WORK INSTRUCTION — Once you reach the line that holds "Attenuation lengths: 1.07" in the listing below, output it and every line after it through the line that holds "10 | 3.37 |", word for word.

GIVEN RECORDS —
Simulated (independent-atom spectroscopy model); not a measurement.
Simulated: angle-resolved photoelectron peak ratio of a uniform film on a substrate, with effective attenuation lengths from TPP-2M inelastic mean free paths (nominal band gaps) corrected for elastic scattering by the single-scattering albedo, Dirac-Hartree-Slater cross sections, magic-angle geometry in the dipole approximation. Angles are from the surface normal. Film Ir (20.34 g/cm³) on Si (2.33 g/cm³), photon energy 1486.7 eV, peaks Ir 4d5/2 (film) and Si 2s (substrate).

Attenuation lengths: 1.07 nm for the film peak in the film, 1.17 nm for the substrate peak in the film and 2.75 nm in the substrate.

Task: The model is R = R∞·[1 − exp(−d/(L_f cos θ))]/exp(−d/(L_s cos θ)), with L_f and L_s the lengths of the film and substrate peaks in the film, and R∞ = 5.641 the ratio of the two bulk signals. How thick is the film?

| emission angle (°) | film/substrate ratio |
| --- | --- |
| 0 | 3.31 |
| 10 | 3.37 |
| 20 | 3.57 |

RESULT —
Attenuation lengths: 1.07 nm for the film peak in the film, 1.17 nm for the substrate peak in the film and 2.75 nm in the substrate.

Task: The model is R = R∞·[1 − exp(−d/(L_f cos θ))]/exp(−d/(L_s cos θ)), with L_f and L_s the lengths of the film and substrate peaks in the film, and R∞ = 5.641 the ratio of the two bulk signals. How thick is the film?

| emission angle (°) | film/substrate ratio |
| --- | --- |
| 0 | 3.31 |
| 10 | 3.37 |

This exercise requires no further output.